§ ASSIGNMENT
Starting at the top of the listing below, copy each line exactly, stopping after the line that contains "In this cell".

§ DATASET
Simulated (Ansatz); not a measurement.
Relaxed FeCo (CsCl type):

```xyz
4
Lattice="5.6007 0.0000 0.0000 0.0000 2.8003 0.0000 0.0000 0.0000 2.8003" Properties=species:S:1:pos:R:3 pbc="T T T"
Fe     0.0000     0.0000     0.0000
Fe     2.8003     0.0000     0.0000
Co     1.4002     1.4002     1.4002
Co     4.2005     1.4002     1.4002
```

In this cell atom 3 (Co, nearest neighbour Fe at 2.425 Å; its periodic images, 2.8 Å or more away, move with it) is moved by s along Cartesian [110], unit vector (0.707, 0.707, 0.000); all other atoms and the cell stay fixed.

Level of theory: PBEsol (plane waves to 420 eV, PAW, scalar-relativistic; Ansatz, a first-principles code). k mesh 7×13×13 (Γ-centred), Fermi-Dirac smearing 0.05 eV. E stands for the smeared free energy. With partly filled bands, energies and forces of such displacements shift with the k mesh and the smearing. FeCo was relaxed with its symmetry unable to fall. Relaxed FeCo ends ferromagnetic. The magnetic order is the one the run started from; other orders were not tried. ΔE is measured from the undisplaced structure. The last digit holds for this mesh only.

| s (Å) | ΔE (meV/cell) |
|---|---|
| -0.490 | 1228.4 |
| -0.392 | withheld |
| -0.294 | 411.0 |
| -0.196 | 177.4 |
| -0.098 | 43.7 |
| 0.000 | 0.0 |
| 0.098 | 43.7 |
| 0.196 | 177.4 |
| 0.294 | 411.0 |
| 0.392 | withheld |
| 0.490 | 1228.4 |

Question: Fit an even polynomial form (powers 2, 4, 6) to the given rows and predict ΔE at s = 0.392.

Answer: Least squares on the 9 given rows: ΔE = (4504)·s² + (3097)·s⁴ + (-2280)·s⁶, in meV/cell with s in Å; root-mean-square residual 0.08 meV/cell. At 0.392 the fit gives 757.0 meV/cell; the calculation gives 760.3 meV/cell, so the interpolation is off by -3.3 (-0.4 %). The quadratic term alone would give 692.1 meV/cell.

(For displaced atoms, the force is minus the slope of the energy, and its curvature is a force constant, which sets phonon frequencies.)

§ WRITTEN REPLY
Simulated (Ansatz); not a measurement.
Relaxed FeCo (CsCl type):

```xyz
4
Lattice="5.6007 0.0000 0.0000 0.0000 2.8003 0.0000 0.0000 0.0000 2.8003" Properties=species:S:1:pos:R:3 pbc="T T T"
Fe     0.0000     0.0000     0.0000
Fe     2.8003     0.0000     0.0000
Co     1.4002     1.4002     1.4002
Co     4.2005     1.4002     1.4002
```

In this cell atom 3 (Co, nearest neighbour Fe at 2.425 Å; its periodic images, 2.8 Å or more away, move with it) is moved by s along Cartesian [110], unit vector (0.707, 0.707, 0.000); all other atoms and the cell stay fixed.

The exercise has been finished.